§ **EXTRACTED RECORDS**:
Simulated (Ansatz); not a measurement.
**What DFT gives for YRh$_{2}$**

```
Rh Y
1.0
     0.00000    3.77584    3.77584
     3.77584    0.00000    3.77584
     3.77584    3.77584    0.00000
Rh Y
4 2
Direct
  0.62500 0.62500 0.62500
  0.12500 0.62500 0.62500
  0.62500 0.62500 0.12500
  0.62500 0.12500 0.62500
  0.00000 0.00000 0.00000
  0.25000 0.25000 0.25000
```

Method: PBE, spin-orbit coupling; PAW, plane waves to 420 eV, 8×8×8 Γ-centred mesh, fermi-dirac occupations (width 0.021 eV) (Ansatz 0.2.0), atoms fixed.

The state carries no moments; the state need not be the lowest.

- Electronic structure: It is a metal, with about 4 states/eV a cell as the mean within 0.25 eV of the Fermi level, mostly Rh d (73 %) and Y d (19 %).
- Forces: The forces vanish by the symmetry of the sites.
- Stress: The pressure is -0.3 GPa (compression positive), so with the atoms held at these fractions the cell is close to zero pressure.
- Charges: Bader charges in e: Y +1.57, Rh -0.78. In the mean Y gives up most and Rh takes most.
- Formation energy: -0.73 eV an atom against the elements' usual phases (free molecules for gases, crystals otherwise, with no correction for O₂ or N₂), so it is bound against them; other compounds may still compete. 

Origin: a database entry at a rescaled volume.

§ **WORK TASK**: All lines from the opening of the records through the line where "- Formation energy: -0.73" occurs are to be output verbatim. No other line belongs in the answer.

§ **EXERCISE OUTPUT**:
Simulated (Ansatz); not a measurement.
**What DFT gives for YRh$_{2}$**

```
Rh Y
1.0
     0.00000    3.77584    3.77584
     3.77584    0.00000    3.77584
     3.77584    3.77584    0.00000
Rh Y
4 2
Direct
  0.62500 0.62500 0.62500
  0.12500 0.62500 0.62500
  0.62500 0.62500 0.12500
  0.62500 0.12500 0.62500
  0.00000 0.00000 0.00000
  0.25000 0.25000 0.25000
```

Method: PBE, spin-orbit coupling; PAW, plane waves to 420 eV, 8×8×8 Γ-centred mesh, fermi-dirac occupations (width 0.021 eV) (Ansatz 0.2.0), atoms fixed.

The state carries no moments; the state need not be the lowest.

- Electronic structure: It is a metal, with about 4 states/eV a cell as the mean within 0.25 eV of the Fermi level, mostly Rh d (73 %) and Y d (19 %).
- Forces: The forces vanish by the symmetry of the sites.
- Stress: The pressure is -0.3 GPa (compression positive), so with the atoms held at these fractions the cell is close to zero pressure.
- Charges: Bader charges in e: Y +1.57, Rh -0.78. In the mean Y gives up most and Rh takes most.
- Formation energy: -0.73 eV an atom against the elements' usual phases (free molecules for gases, crystals otherwise, with no correction for O₂ or N₂), so it is bound against them; other compounds may still compete. 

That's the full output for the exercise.